Data for analysis.

══════

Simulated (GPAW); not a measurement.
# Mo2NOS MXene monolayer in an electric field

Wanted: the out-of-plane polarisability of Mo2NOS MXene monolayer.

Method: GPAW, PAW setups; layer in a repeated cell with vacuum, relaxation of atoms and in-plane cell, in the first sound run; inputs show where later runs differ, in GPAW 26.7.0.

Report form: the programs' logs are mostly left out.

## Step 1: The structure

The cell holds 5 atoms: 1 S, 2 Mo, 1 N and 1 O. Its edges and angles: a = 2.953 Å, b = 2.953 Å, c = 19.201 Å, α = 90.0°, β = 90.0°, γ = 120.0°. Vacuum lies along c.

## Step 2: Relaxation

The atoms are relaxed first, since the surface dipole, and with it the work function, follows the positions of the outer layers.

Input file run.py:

══════

Work task. Using the entries above, give back exactly the line containing "## Step 1: The structure", the line containing "The atoms are", and every line between them, and nothing else.

Answer section.
## Step 1: The structure

The cell holds 5 atoms: 1 S, 2 Mo, 1 N and 1 O. Its edges and angles: a = 2.953 Å, b = 2.953 Å, c = 19.201 Å, α = 90.0°, β = 90.0°, γ = 120.0°. Vacuum lies along c.

## Step 2: Relaxation

The atoms are relaxed first, since the surface dipole, and with it the work function, follows the positions of the outer layers.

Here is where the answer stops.